ENTRIES PROVIDED ->
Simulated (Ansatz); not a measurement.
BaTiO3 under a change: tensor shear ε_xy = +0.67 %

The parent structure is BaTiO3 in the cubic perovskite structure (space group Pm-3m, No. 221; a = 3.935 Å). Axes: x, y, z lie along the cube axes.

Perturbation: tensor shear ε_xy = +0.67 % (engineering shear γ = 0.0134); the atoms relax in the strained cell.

REQUIREMENT -> Go through the records above and copy each one exactly.

EXERCISE OUTPUT ->
Simulated (Ansatz); not a measurement.
BaTiO3 under a change: tensor shear ε_xy = +0.67 %

The parent structure is BaTiO3 in the cubic perovskite structure (space group Pm-3m, No. 221; a = 3.935 Å). Axes: x, y, z lie along the cube axes.

Perturbation: tensor shear ε_xy = +0.67 % (engineering shear γ = 0.0134); the atoms relax in the strained cell.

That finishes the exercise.